Work instruction:
Return each entry unchanged.

___ Listed entries
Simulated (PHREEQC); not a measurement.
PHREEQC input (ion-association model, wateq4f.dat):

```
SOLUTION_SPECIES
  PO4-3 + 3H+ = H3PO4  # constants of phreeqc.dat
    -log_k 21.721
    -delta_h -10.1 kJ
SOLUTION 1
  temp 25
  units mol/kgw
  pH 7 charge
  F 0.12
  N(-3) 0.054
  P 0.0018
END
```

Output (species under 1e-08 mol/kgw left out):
______

Result:
Simulated (PHREEQC); not a measurement.
PHREEQC input (ion-association model, wateq4f.dat):

```
SOLUTION_SPECIES
  PO4-3 + 3H+ = H3PO4  # constants of phreeqc.dat
    -log_k 21.721
    -delta_h -10.1 kJ
SOLUTION 1
  temp 25
  units mol/kgw
  pH 7 charge
  F 0.12
  N(-3) 0.054
  P 0.0018
END
```

Output (species under 1e-08 mol/kgw left out):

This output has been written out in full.